GIVEN INFORMATION ▸
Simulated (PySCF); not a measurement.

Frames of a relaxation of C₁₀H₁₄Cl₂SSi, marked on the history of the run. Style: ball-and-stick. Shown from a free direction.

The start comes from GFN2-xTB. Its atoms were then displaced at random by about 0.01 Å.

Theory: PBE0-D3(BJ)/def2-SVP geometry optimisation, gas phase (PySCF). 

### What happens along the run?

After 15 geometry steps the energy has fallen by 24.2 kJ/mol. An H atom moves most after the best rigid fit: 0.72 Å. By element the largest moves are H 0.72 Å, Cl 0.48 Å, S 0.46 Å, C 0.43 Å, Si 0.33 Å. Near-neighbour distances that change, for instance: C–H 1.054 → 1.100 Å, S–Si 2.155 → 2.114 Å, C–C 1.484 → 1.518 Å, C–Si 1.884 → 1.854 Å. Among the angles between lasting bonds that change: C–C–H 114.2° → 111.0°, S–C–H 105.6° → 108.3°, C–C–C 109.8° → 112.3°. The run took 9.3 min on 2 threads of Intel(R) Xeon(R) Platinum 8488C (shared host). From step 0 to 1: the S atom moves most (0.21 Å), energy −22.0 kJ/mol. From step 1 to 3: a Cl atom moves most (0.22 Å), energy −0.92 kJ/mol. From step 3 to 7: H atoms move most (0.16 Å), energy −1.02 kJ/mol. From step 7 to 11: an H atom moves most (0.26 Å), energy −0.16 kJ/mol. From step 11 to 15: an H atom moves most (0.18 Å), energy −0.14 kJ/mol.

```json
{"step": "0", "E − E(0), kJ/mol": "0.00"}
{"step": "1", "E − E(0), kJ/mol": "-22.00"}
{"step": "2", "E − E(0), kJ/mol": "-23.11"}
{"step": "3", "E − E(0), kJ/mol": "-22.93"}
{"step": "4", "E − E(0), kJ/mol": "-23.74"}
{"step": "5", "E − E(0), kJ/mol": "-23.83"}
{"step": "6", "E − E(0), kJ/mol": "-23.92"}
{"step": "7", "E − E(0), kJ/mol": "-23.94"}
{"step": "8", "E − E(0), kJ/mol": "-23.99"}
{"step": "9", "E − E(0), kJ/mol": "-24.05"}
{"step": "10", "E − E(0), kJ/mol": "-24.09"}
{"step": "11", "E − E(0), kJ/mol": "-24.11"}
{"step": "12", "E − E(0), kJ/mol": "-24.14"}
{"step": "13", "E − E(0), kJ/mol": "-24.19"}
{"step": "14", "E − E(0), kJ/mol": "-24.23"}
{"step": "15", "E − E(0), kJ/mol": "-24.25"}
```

EXERCISE ▸
Restate, please, word for word the span of records running from the first line to the line bearing "Theory: PBE0-D3(BJ)/def2-SVP geometry", both included, and nothing outside it.

EXPECTED ANSWER ▸
Simulated (PySCF); not a measurement.

Frames of a relaxation of C₁₀H₁₄Cl₂SSi, marked on the history of the run. Style: ball-and-stick. Shown from a free direction.

The start comes from GFN2-xTB. Its atoms were then displaced at random by about 0.01 Å.

Theory: PBE0-D3(BJ)/def2-SVP geometry optimisation, gas phase (PySCF). 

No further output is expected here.